(Data Opens)

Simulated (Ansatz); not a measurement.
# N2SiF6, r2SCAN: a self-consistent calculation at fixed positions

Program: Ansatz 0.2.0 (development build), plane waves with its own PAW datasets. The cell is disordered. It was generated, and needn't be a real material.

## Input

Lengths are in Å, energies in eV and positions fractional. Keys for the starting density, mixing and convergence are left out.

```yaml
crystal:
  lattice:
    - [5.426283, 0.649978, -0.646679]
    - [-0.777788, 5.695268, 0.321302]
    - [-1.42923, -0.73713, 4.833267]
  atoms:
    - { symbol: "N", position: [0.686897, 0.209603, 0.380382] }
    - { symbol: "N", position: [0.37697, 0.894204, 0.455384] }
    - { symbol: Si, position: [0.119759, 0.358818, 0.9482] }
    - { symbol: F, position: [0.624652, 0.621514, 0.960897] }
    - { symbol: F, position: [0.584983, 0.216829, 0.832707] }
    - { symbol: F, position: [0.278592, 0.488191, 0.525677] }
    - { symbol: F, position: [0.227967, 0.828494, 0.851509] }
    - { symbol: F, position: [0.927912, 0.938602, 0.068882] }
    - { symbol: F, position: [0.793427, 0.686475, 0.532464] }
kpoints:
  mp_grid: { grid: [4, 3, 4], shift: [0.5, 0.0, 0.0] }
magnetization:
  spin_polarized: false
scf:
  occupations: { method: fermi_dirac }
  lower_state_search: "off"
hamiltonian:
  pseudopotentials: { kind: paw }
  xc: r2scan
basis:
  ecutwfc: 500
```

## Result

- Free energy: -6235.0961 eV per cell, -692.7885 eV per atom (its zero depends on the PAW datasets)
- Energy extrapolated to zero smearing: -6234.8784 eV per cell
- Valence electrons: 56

(Data Closes)

What is needed is a word-for-word copy of all the records above.

Simulated (Ansatz); not a measurement.
# N2SiF6, r2SCAN: a self-consistent calculation at fixed positions

Program: Ansatz 0.2.0 (development build), plane waves with its own PAW datasets. The cell is disordered. It was generated, and needn't be a real material.

## Input

Lengths are in Å, energies in eV and positions fractional. Keys for the starting density, mixing and convergence are left out.

```yaml
crystal:
  lattice:
    - [5.426283, 0.649978, -0.646679]
    - [-0.777788, 5.695268, 0.321302]
    - [-1.42923, -0.73713, 4.833267]
  atoms:
    - { symbol: "N", position: [0.686897, 0.209603, 0.380382] }
    - { symbol: "N", position: [0.37697, 0.894204, 0.455384] }
    - { symbol: Si, position: [0.119759, 0.358818, 0.9482] }
    - { symbol: F, position: [0.624652, 0.621514, 0.960897] }
    - { symbol: F, position: [0.584983, 0.216829, 0.832707] }
    - { symbol: F, position: [0.278592, 0.488191, 0.525677] }
    - { symbol: F, position: [0.227967, 0.828494, 0.851509] }
    - { symbol: F, position: [0.927912, 0.938602, 0.068882] }
    - { symbol: F, position: [0.793427, 0.686475, 0.532464] }
kpoints:
  mp_grid: { grid: [4, 3, 4], shift: [0.5, 0.0, 0.0] }
magnetization:
  spin_polarized: false
scf:
  occupations: { method: fermi_dirac }
  lower_state_search: "off"
hamiltonian:
  pseudopotentials: { kind: paw }
  xc: r2scan
basis:
  ecutwfc: 500
```

## Result

- Free energy: -6235.0961 eV per cell, -692.7885 eV per atom (its zero depends on the PAW datasets)
- Energy extrapolated to zero smearing: -6234.8784 eV per cell
- Valence electrons: 56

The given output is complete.